[[ Input data open ]]

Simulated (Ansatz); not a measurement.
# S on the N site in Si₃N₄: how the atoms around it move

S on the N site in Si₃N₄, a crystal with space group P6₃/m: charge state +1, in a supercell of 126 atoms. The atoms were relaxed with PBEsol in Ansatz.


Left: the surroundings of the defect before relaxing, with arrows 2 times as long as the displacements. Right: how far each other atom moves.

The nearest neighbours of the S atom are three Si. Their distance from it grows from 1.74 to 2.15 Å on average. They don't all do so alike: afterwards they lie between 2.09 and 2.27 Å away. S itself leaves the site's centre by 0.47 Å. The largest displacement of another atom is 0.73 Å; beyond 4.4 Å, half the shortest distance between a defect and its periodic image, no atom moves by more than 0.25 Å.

[[ Input data closed ]]

**Work order**
Quote the listing word for word from its first line through the line in which "Left: the surroundings" appears.

**Exercise response**
Simulated (Ansatz); not a measurement.
# S on the N site in Si₃N₄: how the atoms around it move

S on the N site in Si₃N₄, a crystal with space group P6₃/m: charge state +1, in a supercell of 126 atoms. The atoms were relaxed with PBEsol in Ansatz.


Left: the surroundings of the defect before relaxing, with arrows 2 times as long as the displacements. Right: how far each other atom moves.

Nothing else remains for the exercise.